ENTRIES PROVIDED.
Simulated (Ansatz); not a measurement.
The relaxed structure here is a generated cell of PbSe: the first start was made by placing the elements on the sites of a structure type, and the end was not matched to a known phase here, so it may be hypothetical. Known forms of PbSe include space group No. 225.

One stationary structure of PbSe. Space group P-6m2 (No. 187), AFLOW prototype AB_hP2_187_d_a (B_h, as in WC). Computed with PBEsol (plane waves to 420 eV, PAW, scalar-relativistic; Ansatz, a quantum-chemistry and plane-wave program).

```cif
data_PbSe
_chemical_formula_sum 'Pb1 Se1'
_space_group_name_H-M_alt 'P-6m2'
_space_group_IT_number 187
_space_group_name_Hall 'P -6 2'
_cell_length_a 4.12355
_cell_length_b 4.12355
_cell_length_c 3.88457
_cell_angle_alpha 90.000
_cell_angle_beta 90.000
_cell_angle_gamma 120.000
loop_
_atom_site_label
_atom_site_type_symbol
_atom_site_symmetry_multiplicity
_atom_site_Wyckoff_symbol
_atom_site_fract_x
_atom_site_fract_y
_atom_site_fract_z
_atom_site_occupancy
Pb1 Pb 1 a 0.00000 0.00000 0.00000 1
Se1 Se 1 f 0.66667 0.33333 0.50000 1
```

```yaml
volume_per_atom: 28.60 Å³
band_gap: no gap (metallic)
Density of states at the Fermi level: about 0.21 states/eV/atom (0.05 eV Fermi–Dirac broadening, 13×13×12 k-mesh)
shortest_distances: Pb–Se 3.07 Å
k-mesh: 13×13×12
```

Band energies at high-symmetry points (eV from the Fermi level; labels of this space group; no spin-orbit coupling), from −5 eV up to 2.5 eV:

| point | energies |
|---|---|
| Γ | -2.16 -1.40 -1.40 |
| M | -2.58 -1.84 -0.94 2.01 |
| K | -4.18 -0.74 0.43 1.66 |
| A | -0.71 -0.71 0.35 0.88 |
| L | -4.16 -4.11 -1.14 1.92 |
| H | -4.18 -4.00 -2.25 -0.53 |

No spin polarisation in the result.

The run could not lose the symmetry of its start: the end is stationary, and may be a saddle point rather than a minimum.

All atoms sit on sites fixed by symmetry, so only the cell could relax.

REQUIRED ACTION. Copy out the data above word for word, starting at its first line and ending with the line that contains "The relaxed structure".

YOUR SOLUTION.
Simulated (Ansatz); not a measurement.
The relaxed structure here is a generated cell of PbSe: the first start was made by placing the elements on the sites of a structure type, and the end was not matched to a known phase here, so it may be hypothetical. Known forms of PbSe include space group No. 225.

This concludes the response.